[REQUIREMENT] All entries below are to be returned in full, exactly as they stand.

━━━ LISTED ENTRIES
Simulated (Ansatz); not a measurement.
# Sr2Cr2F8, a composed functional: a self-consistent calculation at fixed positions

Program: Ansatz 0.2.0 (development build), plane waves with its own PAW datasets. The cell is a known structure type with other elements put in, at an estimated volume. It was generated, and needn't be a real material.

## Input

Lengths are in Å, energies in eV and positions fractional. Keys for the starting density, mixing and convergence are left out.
━━━━━━

[RESULT]
Simulated (Ansatz); not a measurement.
# Sr2Cr2F8, a composed functional: a self-consistent calculation at fixed positions

Program: Ansatz 0.2.0 (development build), plane waves with its own PAW datasets. The cell is a known structure type with other elements put in, at an estimated volume. It was generated, and needn't be a real material.

## Input

Lengths are in Å, energies in eV and positions fractional. Keys for the starting density, mixing and convergence are left out.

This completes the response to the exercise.